■ TASK ITEM
Starting with the first line below, reproduce each line exactly until you have included the one bearing "Which curve belongs to which run?".

■ PROVIDED INFORMATION
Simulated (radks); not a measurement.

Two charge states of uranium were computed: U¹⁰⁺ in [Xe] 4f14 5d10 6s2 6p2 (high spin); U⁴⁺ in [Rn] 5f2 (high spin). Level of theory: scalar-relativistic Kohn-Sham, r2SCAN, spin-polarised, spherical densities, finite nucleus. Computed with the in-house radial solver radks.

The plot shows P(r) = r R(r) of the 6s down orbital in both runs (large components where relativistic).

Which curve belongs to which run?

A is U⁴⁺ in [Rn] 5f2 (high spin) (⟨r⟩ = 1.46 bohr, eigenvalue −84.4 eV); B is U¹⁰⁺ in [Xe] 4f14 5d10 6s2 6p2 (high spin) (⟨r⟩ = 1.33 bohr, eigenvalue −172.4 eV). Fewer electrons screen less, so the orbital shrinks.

■ TASK OUTPUT
Simulated (radks); not a measurement.

Two charge states of uranium were computed: U¹⁰⁺ in [Xe] 4f14 5d10 6s2 6p2 (high spin); U⁴⁺ in [Rn] 5f2 (high spin). Level of theory: scalar-relativistic Kohn-Sham, r2SCAN, spin-polarised, spherical densities, finite nucleus. Computed with the in-house radial solver radks.

The plot shows P(r) = r R(r) of the 6s down orbital in both runs (large components where relativistic).

Which curve belongs to which run?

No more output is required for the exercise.